*** INFORMATION SHOWN ***
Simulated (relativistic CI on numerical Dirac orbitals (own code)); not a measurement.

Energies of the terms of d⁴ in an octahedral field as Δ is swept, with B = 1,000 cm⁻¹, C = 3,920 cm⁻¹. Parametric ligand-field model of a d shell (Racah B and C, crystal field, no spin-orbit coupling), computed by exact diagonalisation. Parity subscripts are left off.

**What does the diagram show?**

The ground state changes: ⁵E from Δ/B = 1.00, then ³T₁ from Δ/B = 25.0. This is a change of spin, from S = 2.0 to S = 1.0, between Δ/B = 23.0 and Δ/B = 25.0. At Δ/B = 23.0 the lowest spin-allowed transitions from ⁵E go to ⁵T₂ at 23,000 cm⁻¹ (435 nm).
*** End of INFORMATION SHOWN ***

▸ ACTIVITY
Repeat the records above in full, word for word.

▸ TASK OUTPUT
Simulated (relativistic CI on numerical Dirac orbitals (own code)); not a measurement.

Energies of the terms of d⁴ in an octahedral field as Δ is swept, with B = 1,000 cm⁻¹, C = 3,920 cm⁻¹. Parametric ligand-field model of a d shell (Racah B and C, crystal field, no spin-orbit coupling), computed by exact diagonalisation. Parity subscripts are left off.

**What does the diagram show?**

The ground state changes: ⁵E from Δ/B = 1.00, then ³T₁ from Δ/B = 25.0. This is a change of spin, from S = 2.0 to S = 1.0, between Δ/B = 23.0 and Δ/B = 25.0. At Δ/B = 23.0 the lowest spin-allowed transitions from ⁵E go to ⁵T₂ at 23,000 cm⁻¹ (435 nm).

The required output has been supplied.